Work instruction:
Begin at the line containing "-1.2465 | 0.2262 |" in the entries below and end at the line containing "-2.0441 | 0.0458 |"; transcribe that range exactly and nothing outside it.

Supplied information:
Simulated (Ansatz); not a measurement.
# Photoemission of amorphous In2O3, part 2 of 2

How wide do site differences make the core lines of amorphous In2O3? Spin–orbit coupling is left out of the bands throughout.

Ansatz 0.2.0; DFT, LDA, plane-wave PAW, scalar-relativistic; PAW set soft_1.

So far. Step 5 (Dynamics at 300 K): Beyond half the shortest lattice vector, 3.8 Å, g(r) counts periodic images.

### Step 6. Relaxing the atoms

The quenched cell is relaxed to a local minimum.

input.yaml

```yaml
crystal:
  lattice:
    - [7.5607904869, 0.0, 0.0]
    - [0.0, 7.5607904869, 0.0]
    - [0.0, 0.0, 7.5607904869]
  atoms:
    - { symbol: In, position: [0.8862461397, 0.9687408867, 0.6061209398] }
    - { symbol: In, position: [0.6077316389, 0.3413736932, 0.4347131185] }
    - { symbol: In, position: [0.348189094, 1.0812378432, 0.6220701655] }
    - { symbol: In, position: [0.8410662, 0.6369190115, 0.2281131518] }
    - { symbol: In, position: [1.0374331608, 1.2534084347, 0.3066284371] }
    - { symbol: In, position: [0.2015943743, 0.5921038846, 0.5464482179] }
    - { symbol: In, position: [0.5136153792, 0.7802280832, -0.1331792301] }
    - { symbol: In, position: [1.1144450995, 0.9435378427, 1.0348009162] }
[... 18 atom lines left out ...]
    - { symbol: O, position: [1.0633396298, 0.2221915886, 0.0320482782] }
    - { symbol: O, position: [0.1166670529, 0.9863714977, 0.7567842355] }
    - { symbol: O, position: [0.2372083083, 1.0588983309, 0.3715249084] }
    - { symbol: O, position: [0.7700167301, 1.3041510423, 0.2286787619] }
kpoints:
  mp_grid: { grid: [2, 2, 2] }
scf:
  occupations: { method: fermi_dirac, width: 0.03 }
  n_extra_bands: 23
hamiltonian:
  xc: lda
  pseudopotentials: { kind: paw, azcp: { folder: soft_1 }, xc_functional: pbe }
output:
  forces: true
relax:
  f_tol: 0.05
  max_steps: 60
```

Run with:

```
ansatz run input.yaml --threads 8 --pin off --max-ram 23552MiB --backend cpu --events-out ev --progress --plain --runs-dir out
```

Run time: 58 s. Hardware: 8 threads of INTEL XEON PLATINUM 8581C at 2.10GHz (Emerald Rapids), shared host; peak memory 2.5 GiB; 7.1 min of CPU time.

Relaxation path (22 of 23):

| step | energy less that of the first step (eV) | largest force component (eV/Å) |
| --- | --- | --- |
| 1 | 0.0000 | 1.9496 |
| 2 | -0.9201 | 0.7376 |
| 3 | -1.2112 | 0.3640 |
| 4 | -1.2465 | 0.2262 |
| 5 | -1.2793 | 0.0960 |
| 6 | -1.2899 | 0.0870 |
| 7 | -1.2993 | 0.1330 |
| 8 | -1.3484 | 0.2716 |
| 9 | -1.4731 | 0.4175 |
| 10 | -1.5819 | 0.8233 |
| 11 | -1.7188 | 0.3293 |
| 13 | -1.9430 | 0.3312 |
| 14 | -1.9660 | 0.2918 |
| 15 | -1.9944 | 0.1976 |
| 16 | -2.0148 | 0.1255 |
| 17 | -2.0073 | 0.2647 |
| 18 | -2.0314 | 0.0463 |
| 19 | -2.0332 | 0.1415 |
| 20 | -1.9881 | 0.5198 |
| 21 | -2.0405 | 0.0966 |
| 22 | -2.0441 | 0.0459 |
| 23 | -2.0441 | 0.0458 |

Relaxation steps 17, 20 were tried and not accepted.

Exercise response:
| 4 | -1.2465 | 0.2262 |
| 5 | -1.2793 | 0.0960 |
| 6 | -1.2899 | 0.0870 |
| 7 | -1.2993 | 0.1330 |
| 8 | -1.3484 | 0.2716 |
| 9 | -1.4731 | 0.4175 |
| 10 | -1.5819 | 0.8233 |
| 11 | -1.7188 | 0.3293 |
| 13 | -1.9430 | 0.3312 |
| 14 | -1.9660 | 0.2918 |
| 15 | -1.9944 | 0.1976 |
| 16 | -2.0148 | 0.1255 |
| 17 | -2.0073 | 0.2647 |
| 18 | -2.0314 | 0.0463 |
| 19 | -2.0332 | 0.1415 |
| 20 | -1.9881 | 0.5198 |
| 21 | -2.0405 | 0.0966 |
| 22 | -2.0441 | 0.0459 |
| 23 | -2.0441 | 0.0458 |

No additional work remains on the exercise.